---------- Supplied records

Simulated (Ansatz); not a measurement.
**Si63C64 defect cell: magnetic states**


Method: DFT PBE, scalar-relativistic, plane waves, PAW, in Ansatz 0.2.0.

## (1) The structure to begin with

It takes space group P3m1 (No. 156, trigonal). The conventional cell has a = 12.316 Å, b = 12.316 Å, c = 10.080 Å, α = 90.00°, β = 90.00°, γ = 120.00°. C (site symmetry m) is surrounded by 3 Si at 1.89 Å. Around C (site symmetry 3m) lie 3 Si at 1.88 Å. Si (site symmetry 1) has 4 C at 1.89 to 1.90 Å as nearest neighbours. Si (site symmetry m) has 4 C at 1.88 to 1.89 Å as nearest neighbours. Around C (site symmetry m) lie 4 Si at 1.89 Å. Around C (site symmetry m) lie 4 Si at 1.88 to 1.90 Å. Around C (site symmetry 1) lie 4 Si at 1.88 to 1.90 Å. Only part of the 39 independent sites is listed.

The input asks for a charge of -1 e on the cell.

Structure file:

--------------------

Activity: Each line from the start of the records through the line holding "The input asks" must be returned exactly; nothing else belongs in the answer.

Exercise output:
Simulated (Ansatz); not a measurement.
**Si63C64 defect cell: magnetic states**


Method: DFT PBE, scalar-relativistic, plane waves, PAW, in Ansatz 0.2.0.

## (1) The structure to begin with

It takes space group P3m1 (No. 156, trigonal). The conventional cell has a = 12.316 Å, b = 12.316 Å, c = 10.080 Å, α = 90.00°, β = 90.00°, γ = 120.00°. C (site symmetry m) is surrounded by 3 Si at 1.89 Å. Around C (site symmetry 3m) lie 3 Si at 1.88 Å. Si (site symmetry 1) has 4 C at 1.89 to 1.90 Å as nearest neighbours. Si (site symmetry m) has 4 C at 1.88 to 1.89 Å as nearest neighbours. Around C (site symmetry m) lie 4 Si at 1.89 Å. Around C (site symmetry m) lie 4 Si at 1.88 to 1.90 Å. Around C (site symmetry 1) lie 4 Si at 1.88 to 1.90 Å. Only part of the 39 independent sites is listed.

The input asks for a charge of -1 e on the cell.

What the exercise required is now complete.